◆ **Material shown**
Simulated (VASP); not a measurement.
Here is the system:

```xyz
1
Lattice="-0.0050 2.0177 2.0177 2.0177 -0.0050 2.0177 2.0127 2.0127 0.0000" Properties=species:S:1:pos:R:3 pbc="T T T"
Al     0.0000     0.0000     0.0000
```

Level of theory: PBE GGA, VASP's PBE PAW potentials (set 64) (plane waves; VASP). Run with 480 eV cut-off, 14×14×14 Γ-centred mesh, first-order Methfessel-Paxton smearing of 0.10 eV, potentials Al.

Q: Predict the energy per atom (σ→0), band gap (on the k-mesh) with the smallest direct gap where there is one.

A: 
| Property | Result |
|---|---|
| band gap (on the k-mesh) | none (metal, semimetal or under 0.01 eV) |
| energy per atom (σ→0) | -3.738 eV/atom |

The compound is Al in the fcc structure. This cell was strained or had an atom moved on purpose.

◆ **Required action**
Repeat the material word for word, with no line missing.

◆ **Solution**
Simulated (VASP); not a measurement.
Here is the system:

```xyz
1
Lattice="-0.0050 2.0177 2.0177 2.0177 -0.0050 2.0177 2.0127 2.0127 0.0000" Properties=species:S:1:pos:R:3 pbc="T T T"
Al     0.0000     0.0000     0.0000
```

Level of theory: PBE GGA, VASP's PBE PAW potentials (set 64) (plane waves; VASP). Run with 480 eV cut-off, 14×14×14 Γ-centred mesh, first-order Methfessel-Paxton smearing of 0.10 eV, potentials Al.

Q: Predict the energy per atom (σ→0), band gap (on the k-mesh) with the smallest direct gap where there is one.

A: 
| Property | Result |
|---|---|
| band gap (on the k-mesh) | none (metal, semimetal or under 0.01 eV) |
| energy per atom (σ→0) | -3.738 eV/atom |

The compound is Al in the fcc structure. This cell was strained or had an atom moved on purpose.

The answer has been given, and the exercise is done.